________

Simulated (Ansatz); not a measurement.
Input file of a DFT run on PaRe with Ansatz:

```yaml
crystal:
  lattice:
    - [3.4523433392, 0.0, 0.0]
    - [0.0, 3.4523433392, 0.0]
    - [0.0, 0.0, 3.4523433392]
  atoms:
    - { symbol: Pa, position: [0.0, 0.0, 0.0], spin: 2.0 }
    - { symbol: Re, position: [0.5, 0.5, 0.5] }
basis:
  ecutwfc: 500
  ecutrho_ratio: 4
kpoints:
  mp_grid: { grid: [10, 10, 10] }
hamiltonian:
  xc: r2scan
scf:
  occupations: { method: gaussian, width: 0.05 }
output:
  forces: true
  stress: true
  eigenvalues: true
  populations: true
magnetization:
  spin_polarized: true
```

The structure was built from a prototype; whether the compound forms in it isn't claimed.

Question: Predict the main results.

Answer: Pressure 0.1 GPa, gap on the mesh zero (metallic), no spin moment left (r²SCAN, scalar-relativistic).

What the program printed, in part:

________

Work request
Your task is to give the records above again, exactly.

Reply
Simulated (Ansatz); not a measurement.
Input file of a DFT run on PaRe with Ansatz:

```yaml
crystal:
  lattice:
    - [3.4523433392, 0.0, 0.0]
    - [0.0, 3.4523433392, 0.0]
    - [0.0, 0.0, 3.4523433392]
  atoms:
    - { symbol: Pa, position: [0.0, 0.0, 0.0], spin: 2.0 }
    - { symbol: Re, position: [0.5, 0.5, 0.5] }
basis:
  ecutwfc: 500
  ecutrho_ratio: 4
kpoints:
  mp_grid: { grid: [10, 10, 10] }
hamiltonian:
  xc: r2scan
scf:
  occupations: { method: gaussian, width: 0.05 }
output:
  forces: true
  stress: true
  eigenvalues: true
  populations: true
magnetization:
  spin_polarized: true
```

The structure was built from a prototype; whether the compound forms in it isn't claimed.

Question: Predict the main results.

Answer: Pressure 0.1 GPa, gap on the mesh zero (metallic), no spin moment left (r²SCAN, scalar-relativistic).

What the program printed, in part:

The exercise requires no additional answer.